• Brief
Exact reproduction is required for all entries.

• Record extracts
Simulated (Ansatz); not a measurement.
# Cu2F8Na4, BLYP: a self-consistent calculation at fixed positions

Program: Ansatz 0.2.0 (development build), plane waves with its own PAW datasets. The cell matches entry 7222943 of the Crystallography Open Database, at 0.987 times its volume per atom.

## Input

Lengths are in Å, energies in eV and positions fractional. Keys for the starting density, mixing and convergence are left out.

• Expected answer
Simulated (Ansatz); not a measurement.
# Cu2F8Na4, BLYP: a self-consistent calculation at fixed positions

Program: Ansatz 0.2.0 (development build), plane waves with its own PAW datasets. The cell matches entry 7222943 of the Crystallography Open Database, at 0.987 times its volume per atom.

## Input

Lengths are in Å, energies in eV and positions fractional. Keys for the starting density, mixing and convergence are left out.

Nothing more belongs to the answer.